:: BRIEF ::
What do the lines say from the start of the entries through the one containing "# InGaAs₂ (P-4m2), ideal"? Repeat them exactly.

:: GIVEN INFORMATION ::
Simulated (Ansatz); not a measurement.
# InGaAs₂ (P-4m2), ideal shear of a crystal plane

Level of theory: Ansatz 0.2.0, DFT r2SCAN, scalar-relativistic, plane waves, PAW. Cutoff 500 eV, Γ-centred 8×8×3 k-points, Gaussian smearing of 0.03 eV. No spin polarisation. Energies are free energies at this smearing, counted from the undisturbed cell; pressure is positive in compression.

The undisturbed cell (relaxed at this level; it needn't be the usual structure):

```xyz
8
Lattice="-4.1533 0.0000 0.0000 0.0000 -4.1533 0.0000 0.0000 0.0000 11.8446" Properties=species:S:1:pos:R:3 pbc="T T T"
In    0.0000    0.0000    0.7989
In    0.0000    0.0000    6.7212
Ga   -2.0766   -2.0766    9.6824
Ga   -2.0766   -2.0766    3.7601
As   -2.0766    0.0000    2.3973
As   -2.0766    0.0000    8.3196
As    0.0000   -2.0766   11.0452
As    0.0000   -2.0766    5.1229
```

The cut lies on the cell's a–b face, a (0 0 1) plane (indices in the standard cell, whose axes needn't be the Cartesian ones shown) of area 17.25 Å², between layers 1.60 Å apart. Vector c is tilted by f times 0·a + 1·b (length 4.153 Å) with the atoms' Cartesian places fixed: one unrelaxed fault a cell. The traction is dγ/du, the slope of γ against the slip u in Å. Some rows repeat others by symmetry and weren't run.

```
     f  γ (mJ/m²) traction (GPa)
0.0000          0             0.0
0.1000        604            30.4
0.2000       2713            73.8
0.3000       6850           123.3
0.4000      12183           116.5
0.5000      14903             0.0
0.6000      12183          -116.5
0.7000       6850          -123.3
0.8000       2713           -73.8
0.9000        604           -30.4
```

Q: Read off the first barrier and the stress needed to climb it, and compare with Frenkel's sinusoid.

:: SOLUTION ::
Simulated (Ansatz); not a measurement.
# InGaAs₂ (P-4m2), ideal shear of a crystal plane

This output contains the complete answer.